### ACTION ITEM:
Your answer should be the lines below from the one with "An Elk input" to the one with "input for PySCF.", both included, given again exactly and with nothing added.

### INFORMATION:
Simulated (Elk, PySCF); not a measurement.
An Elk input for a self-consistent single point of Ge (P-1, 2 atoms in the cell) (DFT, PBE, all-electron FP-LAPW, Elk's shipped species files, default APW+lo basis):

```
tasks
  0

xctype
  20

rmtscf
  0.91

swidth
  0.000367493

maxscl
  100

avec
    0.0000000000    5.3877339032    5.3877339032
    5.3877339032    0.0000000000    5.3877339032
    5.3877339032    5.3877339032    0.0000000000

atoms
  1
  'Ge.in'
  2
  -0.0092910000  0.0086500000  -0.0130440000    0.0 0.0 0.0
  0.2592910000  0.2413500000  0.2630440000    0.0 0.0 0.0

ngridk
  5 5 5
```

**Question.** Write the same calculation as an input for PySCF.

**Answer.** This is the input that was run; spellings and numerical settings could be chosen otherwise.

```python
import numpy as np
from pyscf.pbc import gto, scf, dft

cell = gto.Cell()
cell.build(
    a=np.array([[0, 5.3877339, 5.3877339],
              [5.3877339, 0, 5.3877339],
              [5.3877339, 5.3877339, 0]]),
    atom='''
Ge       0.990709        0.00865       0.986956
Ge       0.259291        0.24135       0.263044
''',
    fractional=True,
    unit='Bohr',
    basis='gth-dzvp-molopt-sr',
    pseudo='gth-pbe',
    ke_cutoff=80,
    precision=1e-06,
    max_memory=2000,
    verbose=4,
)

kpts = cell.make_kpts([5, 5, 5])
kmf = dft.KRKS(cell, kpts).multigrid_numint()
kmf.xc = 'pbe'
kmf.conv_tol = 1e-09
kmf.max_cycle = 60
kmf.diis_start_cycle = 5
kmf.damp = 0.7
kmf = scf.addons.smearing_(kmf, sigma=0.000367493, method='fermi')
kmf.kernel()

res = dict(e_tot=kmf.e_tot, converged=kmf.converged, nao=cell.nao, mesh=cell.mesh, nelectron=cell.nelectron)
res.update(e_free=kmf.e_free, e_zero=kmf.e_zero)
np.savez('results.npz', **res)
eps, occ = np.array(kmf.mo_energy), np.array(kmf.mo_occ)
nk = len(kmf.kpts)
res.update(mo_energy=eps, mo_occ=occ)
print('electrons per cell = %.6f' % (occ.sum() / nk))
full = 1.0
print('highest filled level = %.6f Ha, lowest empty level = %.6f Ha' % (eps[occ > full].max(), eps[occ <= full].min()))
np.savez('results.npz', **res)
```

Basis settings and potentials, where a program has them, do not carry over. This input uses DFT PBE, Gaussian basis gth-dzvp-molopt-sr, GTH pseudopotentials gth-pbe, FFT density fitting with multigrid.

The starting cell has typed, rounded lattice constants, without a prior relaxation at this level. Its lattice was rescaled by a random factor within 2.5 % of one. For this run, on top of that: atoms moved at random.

### EXERCISE RESPONSE:
An Elk input for a self-consistent single point of Ge (P-1, 2 atoms in the cell) (DFT, PBE, all-electron FP-LAPW, Elk's shipped species files, default APW+lo basis):

```
tasks
  0

xctype
  20

rmtscf
  0.91

swidth
  0.000367493

maxscl
  100

avec
    0.0000000000    5.3877339032    5.3877339032
    5.3877339032    0.0000000000    5.3877339032
    5.3877339032    5.3877339032    0.0000000000

atoms
  1
  'Ge.in'
  2
  -0.0092910000  0.0086500000  -0.0130440000    0.0 0.0 0.0
  0.2592910000  0.2413500000  0.2630440000    0.0 0.0 0.0

ngridk
  5 5 5
```

**Question.** Write the same calculation as an input for PySCF.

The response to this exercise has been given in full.